Extracted entries =
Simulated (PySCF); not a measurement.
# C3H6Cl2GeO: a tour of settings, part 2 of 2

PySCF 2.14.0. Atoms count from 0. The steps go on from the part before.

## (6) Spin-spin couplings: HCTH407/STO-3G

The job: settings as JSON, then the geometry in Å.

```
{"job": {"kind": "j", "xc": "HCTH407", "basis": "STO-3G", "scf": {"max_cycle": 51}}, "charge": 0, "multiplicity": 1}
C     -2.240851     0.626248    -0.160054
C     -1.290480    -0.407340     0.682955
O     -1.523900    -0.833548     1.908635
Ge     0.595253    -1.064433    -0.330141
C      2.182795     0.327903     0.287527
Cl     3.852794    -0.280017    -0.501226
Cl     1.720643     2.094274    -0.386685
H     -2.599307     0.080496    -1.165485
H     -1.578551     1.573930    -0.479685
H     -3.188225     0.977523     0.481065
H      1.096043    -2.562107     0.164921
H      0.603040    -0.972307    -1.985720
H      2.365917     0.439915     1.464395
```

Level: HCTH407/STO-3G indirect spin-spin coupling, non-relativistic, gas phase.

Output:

Requirement = Write out the entries verbatim, all of them.

Task response =
Simulated (PySCF); not a measurement.
# C3H6Cl2GeO: a tour of settings, part 2 of 2

PySCF 2.14.0. Atoms count from 0. The steps go on from the part before.

## (6) Spin-spin couplings: HCTH407/STO-3G

The job: settings as JSON, then the geometry in Å.

```
{"job": {"kind": "j", "xc": "HCTH407", "basis": "STO-3G", "scf": {"max_cycle": 51}}, "charge": 0, "multiplicity": 1}
C     -2.240851     0.626248    -0.160054
C     -1.290480    -0.407340     0.682955
O     -1.523900    -0.833548     1.908635
Ge     0.595253    -1.064433    -0.330141
C      2.182795     0.327903     0.287527
Cl     3.852794    -0.280017    -0.501226
Cl     1.720643     2.094274    -0.386685
H     -2.599307     0.080496    -1.165485
H     -1.578551     1.573930    -0.479685
H     -3.188225     0.977523     0.481065
H      1.096043    -2.562107     0.164921
H      0.603040    -0.972307    -1.985720
H      2.365917     0.439915     1.464395
```

Level: HCTH407/STO-3G indirect spin-spin coupling, non-relativistic, gas phase.

Output:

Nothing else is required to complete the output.